━━ Records supplied ━━

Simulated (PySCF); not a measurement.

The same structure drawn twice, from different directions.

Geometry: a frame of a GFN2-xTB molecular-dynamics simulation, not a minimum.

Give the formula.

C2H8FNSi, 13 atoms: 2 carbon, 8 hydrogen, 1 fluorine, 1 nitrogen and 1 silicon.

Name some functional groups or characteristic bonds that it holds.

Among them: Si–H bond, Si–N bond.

━━━

** Work order **
Copy out the range of lines above starting at the line with "C2H8FNSi, 13 atoms: 2" and ending at the line with "Name some functional", exactly and including both.

** Exercise result **
C2H8FNSi, 13 atoms: 2 carbon, 8 hydrogen, 1 fluorine, 1 nitrogen and 1 silicon.

Name some functional groups or characteristic bonds that it holds.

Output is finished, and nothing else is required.